--------------------------------------------------

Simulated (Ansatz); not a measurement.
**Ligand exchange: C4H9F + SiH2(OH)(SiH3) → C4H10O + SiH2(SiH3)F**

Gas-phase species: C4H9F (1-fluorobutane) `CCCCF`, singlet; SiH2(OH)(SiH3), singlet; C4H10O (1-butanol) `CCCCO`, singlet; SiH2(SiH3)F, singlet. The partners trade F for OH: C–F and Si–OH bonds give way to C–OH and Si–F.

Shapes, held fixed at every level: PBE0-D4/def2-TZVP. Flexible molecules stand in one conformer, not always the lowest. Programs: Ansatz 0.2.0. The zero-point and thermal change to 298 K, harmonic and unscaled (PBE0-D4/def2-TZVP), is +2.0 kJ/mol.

--------------------------------------------------

Restate the entries above word for word, beginning with their first line and ending with the line holding "Gas-phase species: C4H9F"; omit everything else.

Simulated (Ansatz); not a measurement.
**Ligand exchange: C4H9F + SiH2(OH)(SiH3) → C4H10O + SiH2(SiH3)F**

Gas-phase species: C4H9F (1-fluorobutane) `CCCCF`, singlet; SiH2(OH)(SiH3), singlet; C4H10O (1-butanol) `CCCCO`, singlet; SiH2(SiH3)F, singlet. The partners trade F for OH: C–F and Si–OH bonds give way to C–OH and Si–F.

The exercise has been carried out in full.